==*==
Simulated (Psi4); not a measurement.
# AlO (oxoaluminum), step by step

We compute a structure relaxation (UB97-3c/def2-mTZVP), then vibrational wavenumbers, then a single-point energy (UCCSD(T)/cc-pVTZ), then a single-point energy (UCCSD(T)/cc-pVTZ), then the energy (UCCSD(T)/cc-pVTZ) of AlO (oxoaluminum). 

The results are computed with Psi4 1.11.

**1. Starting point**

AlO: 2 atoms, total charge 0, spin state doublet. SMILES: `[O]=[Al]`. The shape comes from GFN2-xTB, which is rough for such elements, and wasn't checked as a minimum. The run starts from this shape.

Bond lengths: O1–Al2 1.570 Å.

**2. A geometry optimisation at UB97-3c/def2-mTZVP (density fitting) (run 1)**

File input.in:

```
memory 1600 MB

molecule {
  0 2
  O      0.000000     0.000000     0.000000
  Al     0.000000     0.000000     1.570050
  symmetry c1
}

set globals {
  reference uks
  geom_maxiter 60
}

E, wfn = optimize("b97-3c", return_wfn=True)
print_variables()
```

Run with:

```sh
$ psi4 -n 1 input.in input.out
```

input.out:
==*==

WORK ORDER:
Set down exactly the lines of the data above, beginning with the line that has "We compute a" and ending with the line that has "The results are computed with Psi4 1.11.", and no others.

REPLY:
We compute a structure relaxation (UB97-3c/def2-mTZVP), then vibrational wavenumbers, then a single-point energy (UCCSD(T)/cc-pVTZ), then a single-point energy (UCCSD(T)/cc-pVTZ), then the energy (UCCSD(T)/cc-pVTZ) of AlO (oxoaluminum). 

The results are computed with Psi4 1.11.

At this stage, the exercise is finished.